SUPPLIED MATERIAL below:
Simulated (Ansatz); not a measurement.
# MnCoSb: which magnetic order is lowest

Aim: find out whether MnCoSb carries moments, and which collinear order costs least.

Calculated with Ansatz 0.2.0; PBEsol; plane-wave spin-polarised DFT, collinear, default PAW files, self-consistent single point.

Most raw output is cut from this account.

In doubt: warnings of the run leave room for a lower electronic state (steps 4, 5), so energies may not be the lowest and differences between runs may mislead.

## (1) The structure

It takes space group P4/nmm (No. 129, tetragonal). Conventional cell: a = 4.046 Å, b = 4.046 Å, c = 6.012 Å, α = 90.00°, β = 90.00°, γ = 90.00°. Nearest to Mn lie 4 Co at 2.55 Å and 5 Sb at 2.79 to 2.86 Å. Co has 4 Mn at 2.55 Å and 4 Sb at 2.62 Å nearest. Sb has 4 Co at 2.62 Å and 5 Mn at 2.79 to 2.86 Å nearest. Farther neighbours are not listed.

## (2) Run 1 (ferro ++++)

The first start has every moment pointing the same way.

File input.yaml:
End of SUPPLIED MATERIAL.

REQUIREMENT »
Extract the lines above, from the first one through the one containing "## (1) The structure", and return only those, unchanged.

TASK OUTPUT »
Simulated (Ansatz); not a measurement.
# MnCoSb: which magnetic order is lowest

Aim: find out whether MnCoSb carries moments, and which collinear order costs least.

Calculated with Ansatz 0.2.0; PBEsol; plane-wave spin-polarised DFT, collinear, default PAW files, self-consistent single point.

Most raw output is cut from this account.

In doubt: warnings of the run leave room for a lower electronic state (steps 4, 5), so energies may not be the lowest and differences between runs may mislead.

## (1) The structure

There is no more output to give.